Brief ▸ The records below need to be restated word for word.

Extracted data ▸
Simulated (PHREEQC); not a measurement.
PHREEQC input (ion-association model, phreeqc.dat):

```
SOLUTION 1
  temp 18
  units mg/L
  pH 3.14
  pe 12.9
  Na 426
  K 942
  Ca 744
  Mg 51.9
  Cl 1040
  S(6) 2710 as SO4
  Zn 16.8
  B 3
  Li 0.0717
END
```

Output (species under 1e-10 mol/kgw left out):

Task response ▸
Simulated (PHREEQC); not a measurement.
PHREEQC input (ion-association model, phreeqc.dat):

```
SOLUTION 1
  temp 18
  units mg/L
  pH 3.14
  pe 12.9
  Na 426
  K 942
  Ca 744
  Mg 51.9
  Cl 1040
  S(6) 2710 as SO4
  Zn 16.8
  B 3
  Li 0.0717
END
```

Output (species under 1e-10 mol/kgw left out):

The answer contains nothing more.